(MATERIAL SHOWN)
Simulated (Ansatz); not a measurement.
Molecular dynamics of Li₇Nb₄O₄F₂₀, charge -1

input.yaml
(End MATERIAL SHOWN)

■ WORK INSTRUCTION
The data above should be reproduced in full and exactly.

■ RESPONSE BOX
Simulated (Ansatz); not a measurement.
Molecular dynamics of Li₇Nb₄O₄F₂₀, charge -1

input.yaml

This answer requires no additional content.